··· Information shown

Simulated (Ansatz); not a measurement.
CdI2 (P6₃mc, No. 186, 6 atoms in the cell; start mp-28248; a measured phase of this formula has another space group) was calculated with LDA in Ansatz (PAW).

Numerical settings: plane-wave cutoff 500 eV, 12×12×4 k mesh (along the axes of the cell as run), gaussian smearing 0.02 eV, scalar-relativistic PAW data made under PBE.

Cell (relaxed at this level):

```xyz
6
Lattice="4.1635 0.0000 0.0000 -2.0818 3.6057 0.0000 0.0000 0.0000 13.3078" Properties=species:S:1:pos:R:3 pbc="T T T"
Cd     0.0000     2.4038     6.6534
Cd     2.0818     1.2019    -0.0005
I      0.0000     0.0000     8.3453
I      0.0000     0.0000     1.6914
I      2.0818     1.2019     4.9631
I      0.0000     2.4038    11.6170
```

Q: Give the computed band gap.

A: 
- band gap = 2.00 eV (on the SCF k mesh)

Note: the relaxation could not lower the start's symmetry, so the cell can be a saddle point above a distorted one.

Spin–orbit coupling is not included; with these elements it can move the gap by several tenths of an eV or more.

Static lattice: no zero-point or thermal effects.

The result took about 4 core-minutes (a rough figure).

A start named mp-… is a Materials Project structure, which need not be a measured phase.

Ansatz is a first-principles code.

······

● Action item: The whole listing above, restated word for word, is the required answer.

● Task result:
Simulated (Ansatz); not a measurement.
CdI2 (P6₃mc, No. 186, 6 atoms in the cell; start mp-28248; a measured phase of this formula has another space group) was calculated with LDA in Ansatz (PAW).

Numerical settings: plane-wave cutoff 500 eV, 12×12×4 k mesh (along the axes of the cell as run), gaussian smearing 0.02 eV, scalar-relativistic PAW data made under PBE.

Cell (relaxed at this level):

```xyz
6
Lattice="4.1635 0.0000 0.0000 -2.0818 3.6057 0.0000 0.0000 0.0000 13.3078" Properties=species:S:1:pos:R:3 pbc="T T T"
Cd     0.0000     2.4038     6.6534
Cd     2.0818     1.2019    -0.0005
I      0.0000     0.0000     8.3453
I      0.0000     0.0000     1.6914
I      2.0818     1.2019     4.9631
I      0.0000     2.4038    11.6170
```

Q: Give the computed band gap.

A: 
- band gap = 2.00 eV (on the SCF k mesh)

Note: the relaxation could not lower the start's symmetry, so the cell can be a saddle point above a distorted one.

Spin–orbit coupling is not included; with these elements it can move the gap by several tenths of an eV or more.

Static lattice: no zero-point or thermal effects.

The result took about 4 core-minutes (a rough figure).

A start named mp-… is a Materials Project structure, which need not be a measured phase.

Ansatz is a first-principles code.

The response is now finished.